### [Activity]
Beginning with the first line of the data below, extract each line up to and including the one containing "Cell and atoms". Copy them exactly and add nothing.

◇ ◇ ◇ ◇

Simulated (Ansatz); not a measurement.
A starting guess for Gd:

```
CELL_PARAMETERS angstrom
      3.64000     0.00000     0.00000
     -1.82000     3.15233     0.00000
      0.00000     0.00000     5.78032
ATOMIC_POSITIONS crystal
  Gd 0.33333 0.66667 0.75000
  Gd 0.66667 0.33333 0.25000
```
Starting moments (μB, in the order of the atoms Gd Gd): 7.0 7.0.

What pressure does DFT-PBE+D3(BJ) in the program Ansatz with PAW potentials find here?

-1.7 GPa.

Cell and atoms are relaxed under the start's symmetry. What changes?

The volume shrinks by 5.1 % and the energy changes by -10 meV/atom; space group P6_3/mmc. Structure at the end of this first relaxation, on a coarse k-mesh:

◇ ◇ ◇ ◇

### [Exercise result]
Simulated (Ansatz); not a measurement.
A starting guess for Gd:

```
CELL_PARAMETERS angstrom
      3.64000     0.00000     0.00000
     -1.82000     3.15233     0.00000
      0.00000     0.00000     5.78032
ATOMIC_POSITIONS crystal
  Gd 0.33333 0.66667 0.75000
  Gd 0.66667 0.33333 0.25000
```
Starting moments (μB, in the order of the atoms Gd Gd): 7.0 7.0.

What pressure does DFT-PBE+D3(BJ) in the program Ansatz with PAW potentials find here?

-1.7 GPa.

Cell and atoms are relaxed under the start's symmetry. What changes?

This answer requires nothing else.